**Record set**:
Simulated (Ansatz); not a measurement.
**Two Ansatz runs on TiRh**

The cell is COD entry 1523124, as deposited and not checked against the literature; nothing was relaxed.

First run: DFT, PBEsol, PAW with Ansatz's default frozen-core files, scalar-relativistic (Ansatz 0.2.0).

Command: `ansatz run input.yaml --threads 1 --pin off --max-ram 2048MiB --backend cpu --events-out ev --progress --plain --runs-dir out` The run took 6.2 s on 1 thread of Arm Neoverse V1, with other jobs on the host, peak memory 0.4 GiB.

**Brief**: Write out every entry exactly as it appears.

**Written response**:
Simulated (Ansatz); not a measurement.
**Two Ansatz runs on TiRh**

The cell is COD entry 1523124, as deposited and not checked against the literature; nothing was relaxed.

First run: DFT, PBEsol, PAW with Ansatz's default frozen-core files, scalar-relativistic (Ansatz 0.2.0).

Command: `ansatz run input.yaml --threads 1 --pin off --max-ram 2048MiB --backend cpu --events-out ev --progress --plain --runs-dir out` The run took 6.2 s on 1 thread of Arm Neoverse V1, with other jobs on the host, peak memory 0.4 GiB.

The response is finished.